Given data:
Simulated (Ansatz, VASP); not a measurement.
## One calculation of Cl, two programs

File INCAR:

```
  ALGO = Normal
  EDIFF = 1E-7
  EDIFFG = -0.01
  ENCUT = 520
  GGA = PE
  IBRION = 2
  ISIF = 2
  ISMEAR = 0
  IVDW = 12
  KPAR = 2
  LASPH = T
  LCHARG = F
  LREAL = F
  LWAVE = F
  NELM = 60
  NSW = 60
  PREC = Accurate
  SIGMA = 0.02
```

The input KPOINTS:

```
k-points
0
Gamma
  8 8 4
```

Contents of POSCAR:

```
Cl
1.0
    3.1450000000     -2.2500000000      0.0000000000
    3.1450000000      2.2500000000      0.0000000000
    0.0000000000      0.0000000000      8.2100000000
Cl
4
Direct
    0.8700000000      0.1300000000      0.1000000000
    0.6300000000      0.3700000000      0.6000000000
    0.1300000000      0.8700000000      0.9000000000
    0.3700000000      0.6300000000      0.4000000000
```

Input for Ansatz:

Required action: Each record above has to be repeated word for word.

Response:
Simulated (Ansatz, VASP); not a measurement.
## One calculation of Cl, two programs

File INCAR:

```
  ALGO = Normal
  EDIFF = 1E-7
  EDIFFG = -0.01
  ENCUT = 520
  GGA = PE
  IBRION = 2
  ISIF = 2
  ISMEAR = 0
  IVDW = 12
  KPAR = 2
  LASPH = T
  LCHARG = F
  LREAL = F
  LWAVE = F
  NELM = 60
  NSW = 60
  PREC = Accurate
  SIGMA = 0.02
```

The input KPOINTS:

```
k-points
0
Gamma
  8 8 4
```

Contents of POSCAR:

```
Cl
1.0
    3.1450000000     -2.2500000000      0.0000000000
    3.1450000000      2.2500000000      0.0000000000
    0.0000000000      0.0000000000      8.2100000000
Cl
4
Direct
    0.8700000000      0.1300000000      0.1000000000
    0.6300000000      0.3700000000      0.6000000000
    0.1300000000      0.8700000000      0.9000000000
    0.3700000000      0.6300000000      0.4000000000
```

Input for Ansatz:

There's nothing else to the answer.